DATA FOR REVIEW.
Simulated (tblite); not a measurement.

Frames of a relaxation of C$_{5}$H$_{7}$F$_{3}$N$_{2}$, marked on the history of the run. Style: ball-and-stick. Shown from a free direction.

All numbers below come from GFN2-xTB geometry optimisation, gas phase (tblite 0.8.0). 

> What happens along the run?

ACTIVITY.
Repeat the listing above without any change.

TASK RESULT.
Simulated (tblite); not a measurement.

Frames of a relaxation of C$_{5}$H$_{7}$F$_{3}$N$_{2}$, marked on the history of the run. Style: ball-and-stick. Shown from a free direction.

All numbers below come from GFN2-xTB geometry optimisation, gas phase (tblite 0.8.0). 

> What happens along the run?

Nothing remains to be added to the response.